SUPPLIED ENTRIES below:

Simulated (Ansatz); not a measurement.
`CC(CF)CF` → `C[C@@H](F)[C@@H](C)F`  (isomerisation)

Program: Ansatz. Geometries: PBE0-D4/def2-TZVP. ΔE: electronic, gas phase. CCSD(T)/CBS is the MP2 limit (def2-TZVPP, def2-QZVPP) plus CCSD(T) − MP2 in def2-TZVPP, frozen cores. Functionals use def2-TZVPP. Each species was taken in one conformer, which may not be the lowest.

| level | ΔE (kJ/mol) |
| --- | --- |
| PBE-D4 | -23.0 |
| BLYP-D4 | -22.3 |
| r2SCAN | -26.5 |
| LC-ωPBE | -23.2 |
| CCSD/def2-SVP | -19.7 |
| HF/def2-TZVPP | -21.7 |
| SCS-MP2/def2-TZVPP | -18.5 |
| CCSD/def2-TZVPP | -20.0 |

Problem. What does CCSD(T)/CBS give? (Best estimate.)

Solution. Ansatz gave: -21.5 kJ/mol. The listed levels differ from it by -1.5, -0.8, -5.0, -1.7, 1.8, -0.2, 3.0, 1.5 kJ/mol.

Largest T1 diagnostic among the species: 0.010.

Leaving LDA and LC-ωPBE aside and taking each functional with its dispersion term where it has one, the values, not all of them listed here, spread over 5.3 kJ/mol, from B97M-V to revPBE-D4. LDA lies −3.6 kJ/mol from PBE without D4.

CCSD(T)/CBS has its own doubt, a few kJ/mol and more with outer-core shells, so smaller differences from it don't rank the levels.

End of SUPPLIED ENTRIES.

● **ASSIGNED TASK**
Nothing beyond the line containing "Solution. Ansatz gave: -21.5" is to be output; the lines above, from the first one onward to that line, are to be transcribed exactly.

● **TASK SOLUTION**
Simulated (Ansatz); not a measurement.
`CC(CF)CF` → `C[C@@H](F)[C@@H](C)F`  (isomerisation)

Program: Ansatz. Geometries: PBE0-D4/def2-TZVP. ΔE: electronic, gas phase. CCSD(T)/CBS is the MP2 limit (def2-TZVPP, def2-QZVPP) plus CCSD(T) − MP2 in def2-TZVPP, frozen cores. Functionals use def2-TZVPP. Each species was taken in one conformer, which may not be the lowest.

| level | ΔE (kJ/mol) |
| --- | --- |
| PBE-D4 | -23.0 |
| BLYP-D4 | -22.3 |
| r2SCAN | -26.5 |
| LC-ωPBE | -23.2 |
| CCSD/def2-SVP | -19.7 |
| HF/def2-TZVPP | -21.7 |
| SCS-MP2/def2-TZVPP | -18.5 |
| CCSD/def2-TZVPP | -20.0 |

Problem. What does CCSD(T)/CBS give? (Best estimate.)

Solution. Ansatz gave: -21.5 kJ/mol. The listed levels differ from it by -1.5, -0.8, -5.0, -1.7, 1.8, -0.2, 3.0, 1.5 kJ/mol.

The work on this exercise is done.